Dataset records:
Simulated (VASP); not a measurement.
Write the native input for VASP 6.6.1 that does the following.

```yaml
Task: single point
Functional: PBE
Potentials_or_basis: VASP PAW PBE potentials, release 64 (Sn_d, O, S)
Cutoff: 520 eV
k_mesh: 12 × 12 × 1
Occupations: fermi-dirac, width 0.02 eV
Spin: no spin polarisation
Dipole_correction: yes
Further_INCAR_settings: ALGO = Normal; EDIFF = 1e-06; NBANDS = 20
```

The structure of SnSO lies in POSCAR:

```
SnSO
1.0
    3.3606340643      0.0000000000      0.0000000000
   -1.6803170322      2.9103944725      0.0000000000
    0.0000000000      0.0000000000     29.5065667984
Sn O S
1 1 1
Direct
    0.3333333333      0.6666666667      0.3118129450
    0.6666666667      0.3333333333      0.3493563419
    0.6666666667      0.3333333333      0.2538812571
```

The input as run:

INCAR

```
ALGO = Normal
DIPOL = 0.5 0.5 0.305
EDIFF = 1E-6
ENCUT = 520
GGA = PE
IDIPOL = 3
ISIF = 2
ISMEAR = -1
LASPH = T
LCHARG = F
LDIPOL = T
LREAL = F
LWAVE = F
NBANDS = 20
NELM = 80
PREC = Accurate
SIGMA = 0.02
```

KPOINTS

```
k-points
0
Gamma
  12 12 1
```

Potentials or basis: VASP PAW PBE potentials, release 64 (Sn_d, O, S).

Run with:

Required action: All records above must be printed again, exactly.

Written reply:
Simulated (VASP); not a measurement.
Write the native input for VASP 6.6.1 that does the following.

```yaml
Task: single point
Functional: PBE
Potentials_or_basis: VASP PAW PBE potentials, release 64 (Sn_d, O, S)
Cutoff: 520 eV
k_mesh: 12 × 12 × 1
Occupations: fermi-dirac, width 0.02 eV
Spin: no spin polarisation
Dipole_correction: yes
Further_INCAR_settings: ALGO = Normal; EDIFF = 1e-06; NBANDS = 20
```

The structure of SnSO lies in POSCAR:

```
SnSO
1.0
    3.3606340643      0.0000000000      0.0000000000
   -1.6803170322      2.9103944725      0.0000000000
    0.0000000000      0.0000000000     29.5065667984
Sn O S
1 1 1
Direct
    0.3333333333      0.6666666667      0.3118129450
    0.6666666667      0.3333333333      0.3493563419
    0.6666666667      0.3333333333      0.2538812571
```

The input as run:

INCAR

```
ALGO = Normal
DIPOL = 0.5 0.5 0.305
EDIFF = 1E-6
ENCUT = 520
GGA = PE
IDIPOL = 3
ISIF = 2
ISMEAR = -1
LASPH = T
LCHARG = F
LDIPOL = T
LREAL = F
LWAVE = F
NBANDS = 20
NELM = 80
PREC = Accurate
SIGMA = 0.02
```

KPOINTS

```
k-points
0
Gamma
  12 12 1
```

Potentials or basis: VASP PAW PBE potentials, release 64 (Sn_d, O, S).

Run with:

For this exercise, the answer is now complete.